---- THE DATA

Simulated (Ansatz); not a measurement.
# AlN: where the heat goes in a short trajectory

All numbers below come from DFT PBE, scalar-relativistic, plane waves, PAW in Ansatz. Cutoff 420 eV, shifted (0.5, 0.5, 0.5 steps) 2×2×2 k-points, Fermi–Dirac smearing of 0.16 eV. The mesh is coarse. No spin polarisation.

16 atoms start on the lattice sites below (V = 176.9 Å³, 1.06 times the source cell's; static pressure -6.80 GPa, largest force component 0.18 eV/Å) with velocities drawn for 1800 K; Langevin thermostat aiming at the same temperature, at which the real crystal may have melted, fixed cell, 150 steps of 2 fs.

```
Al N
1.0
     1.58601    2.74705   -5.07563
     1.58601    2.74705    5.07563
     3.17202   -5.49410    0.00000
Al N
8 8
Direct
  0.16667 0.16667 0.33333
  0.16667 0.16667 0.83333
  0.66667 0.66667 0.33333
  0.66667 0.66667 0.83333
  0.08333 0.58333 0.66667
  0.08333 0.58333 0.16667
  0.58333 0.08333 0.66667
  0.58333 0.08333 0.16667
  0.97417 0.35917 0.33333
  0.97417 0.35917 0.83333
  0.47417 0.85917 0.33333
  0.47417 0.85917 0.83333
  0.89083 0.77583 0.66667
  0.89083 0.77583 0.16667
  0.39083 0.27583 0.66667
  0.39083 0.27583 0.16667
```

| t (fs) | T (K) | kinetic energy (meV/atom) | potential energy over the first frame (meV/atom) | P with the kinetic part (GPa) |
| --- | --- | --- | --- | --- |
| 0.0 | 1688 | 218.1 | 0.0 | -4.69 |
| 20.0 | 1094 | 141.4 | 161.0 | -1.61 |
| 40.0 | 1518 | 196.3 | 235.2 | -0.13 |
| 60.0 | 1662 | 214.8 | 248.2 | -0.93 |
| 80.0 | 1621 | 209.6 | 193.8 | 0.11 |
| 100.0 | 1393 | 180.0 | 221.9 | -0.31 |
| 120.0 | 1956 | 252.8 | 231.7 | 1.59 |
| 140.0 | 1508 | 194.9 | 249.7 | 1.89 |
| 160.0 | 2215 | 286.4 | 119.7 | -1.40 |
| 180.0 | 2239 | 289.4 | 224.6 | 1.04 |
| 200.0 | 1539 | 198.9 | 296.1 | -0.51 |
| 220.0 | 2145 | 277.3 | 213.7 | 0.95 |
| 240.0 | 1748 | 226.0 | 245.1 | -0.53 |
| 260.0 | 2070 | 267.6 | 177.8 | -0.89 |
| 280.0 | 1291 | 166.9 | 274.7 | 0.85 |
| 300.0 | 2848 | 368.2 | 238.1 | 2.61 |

--------

### BRIEF
Would you restate exactly the lines of the material above, from its opening line through the line with "119.7 | -1.40 |", and output only those?

### YOUR SOLUTION
Simulated (Ansatz); not a measurement.
# AlN: where the heat goes in a short trajectory

All numbers below come from DFT PBE, scalar-relativistic, plane waves, PAW in Ansatz. Cutoff 420 eV, shifted (0.5, 0.5, 0.5 steps) 2×2×2 k-points, Fermi–Dirac smearing of 0.16 eV. The mesh is coarse. No spin polarisation.

16 atoms start on the lattice sites below (V = 176.9 Å³, 1.06 times the source cell's; static pressure -6.80 GPa, largest force component 0.18 eV/Å) with velocities drawn for 1800 K; Langevin thermostat aiming at the same temperature, at which the real crystal may have melted, fixed cell, 150 steps of 2 fs.

```
Al N
1.0
     1.58601    2.74705   -5.07563
     1.58601    2.74705    5.07563
     3.17202   -5.49410    0.00000
Al N
8 8
Direct
  0.16667 0.16667 0.33333
  0.16667 0.16667 0.83333
  0.66667 0.66667 0.33333
  0.66667 0.66667 0.83333
  0.08333 0.58333 0.66667
  0.08333 0.58333 0.16667
  0.58333 0.08333 0.66667
  0.58333 0.08333 0.16667
  0.97417 0.35917 0.33333
  0.97417 0.35917 0.83333
  0.47417 0.85917 0.33333
  0.47417 0.85917 0.83333
  0.89083 0.77583 0.66667
  0.89083 0.77583 0.16667
  0.39083 0.27583 0.66667
  0.39083 0.27583 0.16667
```

| t (fs) | T (K) | kinetic energy (meV/atom) | potential energy over the first frame (meV/atom) | P with the kinetic part (GPa) |
| --- | --- | --- | --- | --- |
| 0.0 | 1688 | 218.1 | 0.0 | -4.69 |
| 20.0 | 1094 | 141.4 | 161.0 | -1.61 |
| 40.0 | 1518 | 196.3 | 235.2 | -0.13 |
| 60.0 | 1662 | 214.8 | 248.2 | -0.93 |
| 80.0 | 1621 | 209.6 | 193.8 | 0.11 |
| 100.0 | 1393 | 180.0 | 221.9 | -0.31 |
| 120.0 | 1956 | 252.8 | 231.7 | 1.59 |
| 140.0 | 1508 | 194.9 | 249.7 | 1.89 |
| 160.0 | 2215 | 286.4 | 119.7 | -1.40 |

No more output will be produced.